» **ASSIGNED TASK**: Beginning at the first line of the data, print each line exactly, stopping after the line that contains "27 | (004) |".

» **SOURCE DATA**:
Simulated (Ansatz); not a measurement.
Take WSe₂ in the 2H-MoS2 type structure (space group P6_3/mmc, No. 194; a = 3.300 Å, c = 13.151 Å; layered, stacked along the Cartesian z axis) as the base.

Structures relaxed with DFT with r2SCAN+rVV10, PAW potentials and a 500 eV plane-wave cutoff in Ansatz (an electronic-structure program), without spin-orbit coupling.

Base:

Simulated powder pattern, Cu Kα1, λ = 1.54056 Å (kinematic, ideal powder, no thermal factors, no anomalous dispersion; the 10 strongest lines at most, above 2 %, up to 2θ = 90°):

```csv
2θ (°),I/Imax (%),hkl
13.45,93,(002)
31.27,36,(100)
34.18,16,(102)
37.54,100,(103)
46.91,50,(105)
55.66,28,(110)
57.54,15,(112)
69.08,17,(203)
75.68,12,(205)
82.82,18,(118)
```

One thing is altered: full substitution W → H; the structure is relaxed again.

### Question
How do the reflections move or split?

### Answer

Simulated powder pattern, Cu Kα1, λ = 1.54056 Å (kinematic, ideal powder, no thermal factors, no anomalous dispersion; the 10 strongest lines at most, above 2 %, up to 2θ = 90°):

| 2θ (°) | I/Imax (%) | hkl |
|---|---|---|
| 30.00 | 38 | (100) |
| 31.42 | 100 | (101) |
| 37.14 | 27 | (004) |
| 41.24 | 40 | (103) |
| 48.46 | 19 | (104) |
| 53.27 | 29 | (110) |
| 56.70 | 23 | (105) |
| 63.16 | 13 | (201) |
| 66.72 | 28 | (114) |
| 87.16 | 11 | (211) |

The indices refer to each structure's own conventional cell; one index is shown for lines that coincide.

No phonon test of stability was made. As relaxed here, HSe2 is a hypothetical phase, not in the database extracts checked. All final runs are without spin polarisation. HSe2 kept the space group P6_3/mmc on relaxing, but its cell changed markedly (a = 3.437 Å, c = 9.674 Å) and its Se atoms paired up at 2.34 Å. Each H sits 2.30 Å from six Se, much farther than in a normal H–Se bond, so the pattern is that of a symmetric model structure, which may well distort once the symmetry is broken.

» **TASK ANSWER**:
Simulated (Ansatz); not a measurement.
Take WSe₂ in the 2H-MoS2 type structure (space group P6_3/mmc, No. 194; a = 3.300 Å, c = 13.151 Å; layered, stacked along the Cartesian z axis) as the base.

Structures relaxed with DFT with r2SCAN+rVV10, PAW potentials and a 500 eV plane-wave cutoff in Ansatz (an electronic-structure program), without spin-orbit coupling.

Base:

Simulated powder pattern, Cu Kα1, λ = 1.54056 Å (kinematic, ideal powder, no thermal factors, no anomalous dispersion; the 10 strongest lines at most, above 2 %, up to 2θ = 90°):

```csv
2θ (°),I/Imax (%),hkl
13.45,93,(002)
31.27,36,(100)
34.18,16,(102)
37.54,100,(103)
46.91,50,(105)
55.66,28,(110)
57.54,15,(112)
69.08,17,(203)
75.68,12,(205)
82.82,18,(118)
```

One thing is altered: full substitution W → H; the structure is relaxed again.

### Question
How do the reflections move or split?

### Answer

Simulated powder pattern, Cu Kα1, λ = 1.54056 Å (kinematic, ideal powder, no thermal factors, no anomalous dispersion; the 10 strongest lines at most, above 2 %, up to 2θ = 90°):

| 2θ (°) | I/Imax (%) | hkl |
|---|---|---|
| 30.00 | 38 | (100) |
| 31.42 | 100 | (101) |
| 37.14 | 27 | (004) |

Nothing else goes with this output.